====================
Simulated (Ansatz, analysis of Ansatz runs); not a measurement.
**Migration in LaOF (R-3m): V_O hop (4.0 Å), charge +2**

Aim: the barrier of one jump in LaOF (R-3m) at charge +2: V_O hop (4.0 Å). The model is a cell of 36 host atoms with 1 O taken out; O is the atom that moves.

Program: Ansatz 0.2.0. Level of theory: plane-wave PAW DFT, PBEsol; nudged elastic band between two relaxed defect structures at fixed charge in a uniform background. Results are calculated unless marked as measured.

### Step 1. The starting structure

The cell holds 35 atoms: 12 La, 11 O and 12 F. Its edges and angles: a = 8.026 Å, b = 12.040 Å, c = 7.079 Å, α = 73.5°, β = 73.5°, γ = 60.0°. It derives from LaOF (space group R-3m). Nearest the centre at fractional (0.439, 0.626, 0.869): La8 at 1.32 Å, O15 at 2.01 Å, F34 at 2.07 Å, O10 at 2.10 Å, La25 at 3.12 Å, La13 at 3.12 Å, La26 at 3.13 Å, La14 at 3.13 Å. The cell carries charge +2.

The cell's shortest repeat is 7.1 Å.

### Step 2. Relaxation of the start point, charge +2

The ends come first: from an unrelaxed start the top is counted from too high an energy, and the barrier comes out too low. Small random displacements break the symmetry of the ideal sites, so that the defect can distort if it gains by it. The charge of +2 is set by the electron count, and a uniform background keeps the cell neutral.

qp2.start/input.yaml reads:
====================

## WORK ORDER
Find the line with "The cell's shortest repeat is 7.1 Å." in the entries above. Retype it and each line after it, exactly, through the line with "### Step 2.", and stop there.

## WORKED SOLUTION
The cell's shortest repeat is 7.1 Å.

### Step 2. Relaxation of the start point, charge +2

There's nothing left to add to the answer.